▸ Required action
Each line of the entries, from the first to the line containing "POTCAR, in this", is to be transcribed exactly as it stands; include no other lines.

----- Entries supplied

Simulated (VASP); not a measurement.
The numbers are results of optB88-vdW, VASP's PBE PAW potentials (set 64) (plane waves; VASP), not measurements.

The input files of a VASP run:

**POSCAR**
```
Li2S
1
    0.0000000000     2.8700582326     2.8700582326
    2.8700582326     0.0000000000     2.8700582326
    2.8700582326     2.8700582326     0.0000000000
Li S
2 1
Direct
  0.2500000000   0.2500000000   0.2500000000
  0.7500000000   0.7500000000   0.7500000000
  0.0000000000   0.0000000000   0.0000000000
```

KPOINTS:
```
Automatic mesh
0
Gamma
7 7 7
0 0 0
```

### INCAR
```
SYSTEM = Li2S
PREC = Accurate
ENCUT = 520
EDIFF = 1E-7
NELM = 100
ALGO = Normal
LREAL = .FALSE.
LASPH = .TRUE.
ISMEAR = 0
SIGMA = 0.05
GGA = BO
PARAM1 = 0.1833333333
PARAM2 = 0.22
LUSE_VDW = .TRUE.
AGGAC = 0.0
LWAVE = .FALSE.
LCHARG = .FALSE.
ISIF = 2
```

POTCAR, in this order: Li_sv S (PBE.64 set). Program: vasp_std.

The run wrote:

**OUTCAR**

----------

▸ Result
Simulated (VASP); not a measurement.
The numbers are results of optB88-vdW, VASP's PBE PAW potentials (set 64) (plane waves; VASP), not measurements.

The input files of a VASP run:

**POSCAR**
```
Li2S
1
    0.0000000000     2.8700582326     2.8700582326
    2.8700582326     0.0000000000     2.8700582326
    2.8700582326     2.8700582326     0.0000000000
Li S
2 1
Direct
  0.2500000000   0.2500000000   0.2500000000
  0.7500000000   0.7500000000   0.7500000000
  0.0000000000   0.0000000000   0.0000000000
```

KPOINTS:
```
Automatic mesh
0
Gamma
7 7 7
0 0 0
```

### INCAR
```
SYSTEM = Li2S
PREC = Accurate
ENCUT = 520
EDIFF = 1E-7
NELM = 100
ALGO = Normal
LREAL = .FALSE.
LASPH = .TRUE.
ISMEAR = 0
SIGMA = 0.05
GGA = BO
PARAM1 = 0.1833333333
PARAM2 = 0.22
LUSE_VDW = .TRUE.
AGGAC = 0.0
LWAVE = .FALSE.
LCHARG = .FALSE.
ISIF = 2
```

POTCAR, in this order: Li_sv S (PBE.64 set). Program: vasp_std.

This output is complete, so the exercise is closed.